Given entries →
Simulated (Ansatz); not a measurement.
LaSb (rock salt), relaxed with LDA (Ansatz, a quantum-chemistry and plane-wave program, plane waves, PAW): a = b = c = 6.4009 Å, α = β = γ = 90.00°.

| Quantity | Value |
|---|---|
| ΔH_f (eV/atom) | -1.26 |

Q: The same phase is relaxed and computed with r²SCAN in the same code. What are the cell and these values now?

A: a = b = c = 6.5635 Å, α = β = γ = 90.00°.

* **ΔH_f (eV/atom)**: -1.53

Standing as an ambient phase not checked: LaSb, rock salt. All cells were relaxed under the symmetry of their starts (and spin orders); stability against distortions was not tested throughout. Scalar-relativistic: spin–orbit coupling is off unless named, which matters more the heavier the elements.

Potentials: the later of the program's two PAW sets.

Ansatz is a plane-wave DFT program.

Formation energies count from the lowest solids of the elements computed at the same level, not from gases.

Task item →
From the very first line of the data through the line with "Ansatz is a plane-wave DFT program." in it, please reproduce each line exactly and output nothing more.

Your solution →
Simulated (Ansatz); not a measurement.
LaSb (rock salt), relaxed with LDA (Ansatz, a quantum-chemistry and plane-wave program, plane waves, PAW): a = b = c = 6.4009 Å, α = β = γ = 90.00°.

| Quantity | Value |
|---|---|
| ΔH_f (eV/atom) | -1.26 |

Q: The same phase is relaxed and computed with r²SCAN in the same code. What are the cell and these values now?

A: a = b = c = 6.5635 Å, α = β = γ = 90.00°.

* **ΔH_f (eV/atom)**: -1.53

Standing as an ambient phase not checked: LaSb, rock salt. All cells were relaxed under the symmetry of their starts (and spin orders); stability against distortions was not tested throughout. Scalar-relativistic: spin–orbit coupling is off unless named, which matters more the heavier the elements.

Potentials: the later of the program's two PAW sets.

Ansatz is a plane-wave DFT program.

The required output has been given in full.